In the records below, begin at the line containing "The run ends" and end at the line containing "Answer: Within 0.1"; quote every line in that span exactly, including both boundary lines, and no others.

[[ Information shown open ]]

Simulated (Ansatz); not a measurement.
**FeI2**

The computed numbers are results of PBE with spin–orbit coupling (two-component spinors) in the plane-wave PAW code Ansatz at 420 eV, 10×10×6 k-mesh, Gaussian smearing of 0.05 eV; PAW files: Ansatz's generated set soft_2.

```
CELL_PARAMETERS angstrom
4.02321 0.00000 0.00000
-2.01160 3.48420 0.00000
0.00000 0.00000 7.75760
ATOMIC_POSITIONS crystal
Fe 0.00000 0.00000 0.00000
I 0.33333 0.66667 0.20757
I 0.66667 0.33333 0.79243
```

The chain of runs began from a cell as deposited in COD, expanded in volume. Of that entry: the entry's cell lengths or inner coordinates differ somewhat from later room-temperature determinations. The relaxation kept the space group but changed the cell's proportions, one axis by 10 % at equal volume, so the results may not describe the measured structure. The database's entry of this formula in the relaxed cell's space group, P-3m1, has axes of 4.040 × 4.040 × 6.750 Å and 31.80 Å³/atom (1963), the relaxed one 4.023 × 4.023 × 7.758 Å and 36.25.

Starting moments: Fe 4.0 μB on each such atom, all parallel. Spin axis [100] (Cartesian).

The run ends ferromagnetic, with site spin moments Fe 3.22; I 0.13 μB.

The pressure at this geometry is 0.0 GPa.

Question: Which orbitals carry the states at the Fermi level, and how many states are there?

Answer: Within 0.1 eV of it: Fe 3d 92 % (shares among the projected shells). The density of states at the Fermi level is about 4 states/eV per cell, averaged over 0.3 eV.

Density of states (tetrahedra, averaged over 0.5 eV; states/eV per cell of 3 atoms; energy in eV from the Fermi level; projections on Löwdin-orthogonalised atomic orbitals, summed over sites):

[[ Information shown closed ]]

### Written answer
The run ends ferromagnetic, with site spin moments Fe 3.22; I 0.13 μB.

The pressure at this geometry is 0.0 GPa.

Question: Which orbitals carry the states at the Fermi level, and how many states are there?

Answer: Within 0.1 eV of it: Fe 3d 92 % (shares among the projected shells). The density of states at the Fermi level is about 4 states/eV per cell, averaged over 0.3 eV.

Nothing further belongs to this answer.